[Records provided]
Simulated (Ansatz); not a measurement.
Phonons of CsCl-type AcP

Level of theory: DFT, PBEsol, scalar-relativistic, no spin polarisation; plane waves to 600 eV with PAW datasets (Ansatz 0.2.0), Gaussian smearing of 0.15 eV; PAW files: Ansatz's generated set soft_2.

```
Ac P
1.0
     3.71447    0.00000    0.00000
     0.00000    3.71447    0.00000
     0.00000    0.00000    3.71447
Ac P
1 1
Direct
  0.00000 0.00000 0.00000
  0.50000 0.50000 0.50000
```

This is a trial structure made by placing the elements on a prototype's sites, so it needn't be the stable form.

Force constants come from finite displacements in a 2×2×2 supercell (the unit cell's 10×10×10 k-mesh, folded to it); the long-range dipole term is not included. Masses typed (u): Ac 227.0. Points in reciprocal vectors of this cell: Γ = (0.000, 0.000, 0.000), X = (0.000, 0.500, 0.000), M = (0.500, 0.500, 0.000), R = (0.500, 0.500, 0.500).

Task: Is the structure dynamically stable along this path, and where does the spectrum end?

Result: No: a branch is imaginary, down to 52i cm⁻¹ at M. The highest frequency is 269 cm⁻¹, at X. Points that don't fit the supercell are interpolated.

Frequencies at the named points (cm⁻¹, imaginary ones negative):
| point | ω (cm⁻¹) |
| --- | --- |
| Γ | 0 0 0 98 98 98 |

[Task item] A word-for-word repetition of the listing above is required.

[Task response]
Simulated (Ansatz); not a measurement.
Phonons of CsCl-type AcP

Level of theory: DFT, PBEsol, scalar-relativistic, no spin polarisation; plane waves to 600 eV with PAW datasets (Ansatz 0.2.0), Gaussian smearing of 0.15 eV; PAW files: Ansatz's generated set soft_2.

```
Ac P
1.0
     3.71447    0.00000    0.00000
     0.00000    3.71447    0.00000
     0.00000    0.00000    3.71447
Ac P
1 1
Direct
  0.00000 0.00000 0.00000
  0.50000 0.50000 0.50000
```

This is a trial structure made by placing the elements on a prototype's sites, so it needn't be the stable form.

Force constants come from finite displacements in a 2×2×2 supercell (the unit cell's 10×10×10 k-mesh, folded to it); the long-range dipole term is not included. Masses typed (u): Ac 227.0. Points in reciprocal vectors of this cell: Γ = (0.000, 0.000, 0.000), X = (0.000, 0.500, 0.000), M = (0.500, 0.500, 0.000), R = (0.500, 0.500, 0.500).

Task: Is the structure dynamically stable along this path, and where does the spectrum end?

Result: No: a branch is imaginary, down to 52i cm⁻¹ at M. The highest frequency is 269 cm⁻¹, at X. Points that don't fit the supercell are interpolated.

Frequencies at the named points (cm⁻¹, imaginary ones negative):
| point | ω (cm⁻¹) |
| --- | --- |
| Γ | 0 0 0 98 98 98 |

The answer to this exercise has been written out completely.